* Required action: Every line from the one containing "4.22 | 1.57 |" to the one containing "1.66 | -0.75 |" in the records below, both included, must be set down exactly, and no other line.

* Information supplied:
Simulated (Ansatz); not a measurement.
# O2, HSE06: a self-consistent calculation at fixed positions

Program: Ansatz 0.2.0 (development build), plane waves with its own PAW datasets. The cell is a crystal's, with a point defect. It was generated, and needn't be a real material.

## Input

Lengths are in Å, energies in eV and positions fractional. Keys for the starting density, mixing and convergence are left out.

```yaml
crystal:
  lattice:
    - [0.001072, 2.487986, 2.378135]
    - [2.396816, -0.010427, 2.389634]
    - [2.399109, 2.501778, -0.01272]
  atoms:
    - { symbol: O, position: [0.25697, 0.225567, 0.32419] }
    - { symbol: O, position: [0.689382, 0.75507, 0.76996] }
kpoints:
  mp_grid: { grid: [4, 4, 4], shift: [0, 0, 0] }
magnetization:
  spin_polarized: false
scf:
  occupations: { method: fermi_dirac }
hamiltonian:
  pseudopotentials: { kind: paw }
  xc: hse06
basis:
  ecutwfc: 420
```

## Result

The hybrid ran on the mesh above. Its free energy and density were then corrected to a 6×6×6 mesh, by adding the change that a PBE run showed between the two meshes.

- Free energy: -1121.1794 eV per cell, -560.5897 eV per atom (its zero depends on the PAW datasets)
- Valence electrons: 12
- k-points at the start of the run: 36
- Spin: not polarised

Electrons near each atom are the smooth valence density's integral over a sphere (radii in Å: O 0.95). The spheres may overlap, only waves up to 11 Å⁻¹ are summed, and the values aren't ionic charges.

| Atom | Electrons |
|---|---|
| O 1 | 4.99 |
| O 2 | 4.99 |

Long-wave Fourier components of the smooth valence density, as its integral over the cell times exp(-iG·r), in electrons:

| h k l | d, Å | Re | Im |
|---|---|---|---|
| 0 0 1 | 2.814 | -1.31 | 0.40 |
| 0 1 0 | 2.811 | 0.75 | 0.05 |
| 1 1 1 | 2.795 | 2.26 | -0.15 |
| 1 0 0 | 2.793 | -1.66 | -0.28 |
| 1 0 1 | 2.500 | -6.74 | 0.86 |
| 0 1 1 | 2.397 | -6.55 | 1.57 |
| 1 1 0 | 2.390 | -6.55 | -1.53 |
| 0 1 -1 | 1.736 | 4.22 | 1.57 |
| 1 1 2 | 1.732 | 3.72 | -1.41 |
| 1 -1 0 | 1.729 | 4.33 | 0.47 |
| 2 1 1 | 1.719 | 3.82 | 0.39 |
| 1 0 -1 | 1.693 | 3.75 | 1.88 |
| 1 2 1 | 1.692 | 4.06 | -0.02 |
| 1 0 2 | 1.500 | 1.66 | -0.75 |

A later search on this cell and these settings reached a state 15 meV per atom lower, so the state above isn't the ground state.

* Written solution:
| 0 1 -1 | 1.736 | 4.22 | 1.57 |
| 1 1 2 | 1.732 | 3.72 | -1.41 |
| 1 -1 0 | 1.729 | 4.33 | 0.47 |
| 2 1 1 | 1.719 | 3.82 | 0.39 |
| 1 0 -1 | 1.693 | 3.75 | 1.88 |
| 1 2 1 | 1.692 | 4.06 | -0.02 |
| 1 0 2 | 1.500 | 1.66 | -0.75 |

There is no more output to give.